◆ ASSIGNMENT
Take the records below and retype them line by line, from the first line through the one containing "N1 | −0.61 |"; stop there.

◆ PROVIDED INFORMATION
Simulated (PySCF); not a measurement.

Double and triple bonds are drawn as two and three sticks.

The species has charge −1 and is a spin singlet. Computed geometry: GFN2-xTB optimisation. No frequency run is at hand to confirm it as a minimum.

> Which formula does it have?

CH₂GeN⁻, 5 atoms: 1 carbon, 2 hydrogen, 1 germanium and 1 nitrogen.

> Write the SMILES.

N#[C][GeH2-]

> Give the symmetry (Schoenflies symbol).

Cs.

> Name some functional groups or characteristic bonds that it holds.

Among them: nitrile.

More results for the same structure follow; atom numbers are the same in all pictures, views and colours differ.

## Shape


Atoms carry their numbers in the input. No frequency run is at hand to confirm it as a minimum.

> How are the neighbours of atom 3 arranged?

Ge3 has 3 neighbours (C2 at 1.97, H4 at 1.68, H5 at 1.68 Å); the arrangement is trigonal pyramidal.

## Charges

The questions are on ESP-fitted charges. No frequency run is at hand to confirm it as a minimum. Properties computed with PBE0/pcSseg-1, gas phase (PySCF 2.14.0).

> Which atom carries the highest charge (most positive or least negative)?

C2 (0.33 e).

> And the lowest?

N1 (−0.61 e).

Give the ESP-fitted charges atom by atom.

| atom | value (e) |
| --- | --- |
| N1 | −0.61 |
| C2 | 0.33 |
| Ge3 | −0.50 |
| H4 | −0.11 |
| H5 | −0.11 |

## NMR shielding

◆ EXERCISE ANSWER
Simulated (PySCF); not a measurement.

Double and triple bonds are drawn as two and three sticks.

The species has charge −1 and is a spin singlet. Computed geometry: GFN2-xTB optimisation. No frequency run is at hand to confirm it as a minimum.

> Which formula does it have?

CH₂GeN⁻, 5 atoms: 1 carbon, 2 hydrogen, 1 germanium and 1 nitrogen.

> Write the SMILES.

N#[C][GeH2-]

> Give the symmetry (Schoenflies symbol).

Cs.

> Name some functional groups or characteristic bonds that it holds.

Among them: nitrile.

More results for the same structure follow; atom numbers are the same in all pictures, views and colours differ.

## Shape


Atoms carry their numbers in the input. No frequency run is at hand to confirm it as a minimum.

> How are the neighbours of atom 3 arranged?

Ge3 has 3 neighbours (C2 at 1.97, H4 at 1.68, H5 at 1.68 Å); the arrangement is trigonal pyramidal.

## Charges

The questions are on ESP-fitted charges. No frequency run is at hand to confirm it as a minimum. Properties computed with PBE0/pcSseg-1, gas phase (PySCF 2.14.0).

> Which atom carries the highest charge (most positive or least negative)?

C2 (0.33 e).

> And the lowest?

N1 (−0.61 e).

Give the ESP-fitted charges atom by atom.

| atom | value (e) |
| --- | --- |
| N1 | −0.61 |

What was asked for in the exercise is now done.